● Data extracts:
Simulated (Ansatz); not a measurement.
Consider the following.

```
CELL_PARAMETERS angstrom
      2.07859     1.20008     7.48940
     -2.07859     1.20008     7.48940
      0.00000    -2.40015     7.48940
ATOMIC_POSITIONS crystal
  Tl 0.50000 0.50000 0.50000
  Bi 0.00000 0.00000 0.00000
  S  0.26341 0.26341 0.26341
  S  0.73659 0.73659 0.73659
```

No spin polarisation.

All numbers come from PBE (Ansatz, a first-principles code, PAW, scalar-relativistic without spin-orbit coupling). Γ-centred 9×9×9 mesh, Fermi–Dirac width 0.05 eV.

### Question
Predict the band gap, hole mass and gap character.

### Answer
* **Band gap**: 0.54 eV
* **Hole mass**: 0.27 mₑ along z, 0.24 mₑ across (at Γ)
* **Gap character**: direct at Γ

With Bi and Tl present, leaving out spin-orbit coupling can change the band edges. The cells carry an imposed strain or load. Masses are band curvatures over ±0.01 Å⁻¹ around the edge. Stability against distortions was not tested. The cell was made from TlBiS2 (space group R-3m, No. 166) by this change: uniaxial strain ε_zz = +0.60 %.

● Work instruction: All lines above from the one holding "Predict the band" to the one holding "direct at Γ", inclusive, are to be copied exactly; no other line is wanted.

● Exercise solution:
Predict the band gap, hole mass and gap character.

### Answer
* **Band gap**: 0.54 eV
* **Hole mass**: 0.27 mₑ along z, 0.24 mₑ across (at Γ)
* **Gap character**: direct at Γ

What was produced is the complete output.